[Opening Listed records section]

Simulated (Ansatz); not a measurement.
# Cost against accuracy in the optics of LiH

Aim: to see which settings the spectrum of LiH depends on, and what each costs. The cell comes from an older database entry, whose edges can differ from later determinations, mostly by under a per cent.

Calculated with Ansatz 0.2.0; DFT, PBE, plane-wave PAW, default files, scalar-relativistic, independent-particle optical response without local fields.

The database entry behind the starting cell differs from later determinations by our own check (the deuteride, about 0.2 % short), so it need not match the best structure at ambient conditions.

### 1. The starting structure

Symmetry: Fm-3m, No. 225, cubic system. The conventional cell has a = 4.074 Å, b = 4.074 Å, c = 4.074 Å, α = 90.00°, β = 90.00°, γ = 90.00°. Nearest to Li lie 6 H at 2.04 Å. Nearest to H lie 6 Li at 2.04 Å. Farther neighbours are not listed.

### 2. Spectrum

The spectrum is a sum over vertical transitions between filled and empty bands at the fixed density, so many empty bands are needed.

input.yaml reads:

[Closing Listed records section]

Work task → Restate each record exactly as written.

Written answer →
Simulated (Ansatz); not a measurement.
# Cost against accuracy in the optics of LiH

Aim: to see which settings the spectrum of LiH depends on, and what each costs. The cell comes from an older database entry, whose edges can differ from later determinations, mostly by under a per cent.

Calculated with Ansatz 0.2.0; DFT, PBE, plane-wave PAW, default files, scalar-relativistic, independent-particle optical response without local fields.

The database entry behind the starting cell differs from later determinations by our own check (the deuteride, about 0.2 % short), so it need not match the best structure at ambient conditions.

### 1. The starting structure

Symmetry: Fm-3m, No. 225, cubic system. The conventional cell has a = 4.074 Å, b = 4.074 Å, c = 4.074 Å, α = 90.00°, β = 90.00°, γ = 90.00°. Nearest to Li lie 6 H at 2.04 Å. Nearest to H lie 6 Li at 2.04 Å. Farther neighbours are not listed.

### 2. Spectrum

The spectrum is a sum over vertical transitions between filled and empty bands at the fixed density, so many empty bands are needed.

input.yaml reads:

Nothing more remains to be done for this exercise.